DATA LISTING:
--
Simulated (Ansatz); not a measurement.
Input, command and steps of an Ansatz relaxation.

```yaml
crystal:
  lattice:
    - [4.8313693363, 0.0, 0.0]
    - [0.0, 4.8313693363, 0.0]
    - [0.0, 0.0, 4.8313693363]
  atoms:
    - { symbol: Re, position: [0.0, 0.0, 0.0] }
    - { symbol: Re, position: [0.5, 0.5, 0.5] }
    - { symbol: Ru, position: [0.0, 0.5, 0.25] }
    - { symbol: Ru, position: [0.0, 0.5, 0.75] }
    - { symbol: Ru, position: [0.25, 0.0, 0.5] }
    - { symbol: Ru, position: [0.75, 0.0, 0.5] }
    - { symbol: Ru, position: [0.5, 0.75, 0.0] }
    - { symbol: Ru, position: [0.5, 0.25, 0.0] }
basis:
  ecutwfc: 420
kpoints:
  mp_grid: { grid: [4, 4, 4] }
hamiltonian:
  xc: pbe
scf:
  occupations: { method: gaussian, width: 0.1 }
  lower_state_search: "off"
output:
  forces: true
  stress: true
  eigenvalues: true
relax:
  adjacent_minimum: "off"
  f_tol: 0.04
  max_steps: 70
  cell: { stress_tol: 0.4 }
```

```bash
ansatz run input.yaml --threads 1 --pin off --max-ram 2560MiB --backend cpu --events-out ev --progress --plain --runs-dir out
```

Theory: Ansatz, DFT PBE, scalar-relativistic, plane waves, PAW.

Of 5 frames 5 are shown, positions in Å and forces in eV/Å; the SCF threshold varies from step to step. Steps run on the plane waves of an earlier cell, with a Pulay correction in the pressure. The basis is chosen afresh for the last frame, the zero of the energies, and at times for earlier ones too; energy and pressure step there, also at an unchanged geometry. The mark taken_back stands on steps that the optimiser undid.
--

TASK ITEM: Please print the material above exactly as it appears, from its first line through the line containing "Theory: Ansatz, DFT", inclusive, and stop there.

WORKED SOLUTION:
Simulated (Ansatz); not a measurement.
Input, command and steps of an Ansatz relaxation.

```yaml
crystal:
  lattice:
    - [4.8313693363, 0.0, 0.0]
    - [0.0, 4.8313693363, 0.0]
    - [0.0, 0.0, 4.8313693363]
  atoms:
    - { symbol: Re, position: [0.0, 0.0, 0.0] }
    - { symbol: Re, position: [0.5, 0.5, 0.5] }
    - { symbol: Ru, position: [0.0, 0.5, 0.25] }
    - { symbol: Ru, position: [0.0, 0.5, 0.75] }
    - { symbol: Ru, position: [0.25, 0.0, 0.5] }
    - { symbol: Ru, position: [0.75, 0.0, 0.5] }
    - { symbol: Ru, position: [0.5, 0.75, 0.0] }
    - { symbol: Ru, position: [0.5, 0.25, 0.0] }
basis:
  ecutwfc: 420
kpoints:
  mp_grid: { grid: [4, 4, 4] }
hamiltonian:
  xc: pbe
scf:
  occupations: { method: gaussian, width: 0.1 }
  lower_state_search: "off"
output:
  forces: true
  stress: true
  eigenvalues: true
relax:
  adjacent_minimum: "off"
  f_tol: 0.04
  max_steps: 70
  cell: { stress_tol: 0.4 }
```

```bash
ansatz run input.yaml --threads 1 --pin off --max-ram 2560MiB --backend cpu --events-out ev --progress --plain --runs-dir out
```

Theory: Ansatz, DFT PBE, scalar-relativistic, plane waves, PAW.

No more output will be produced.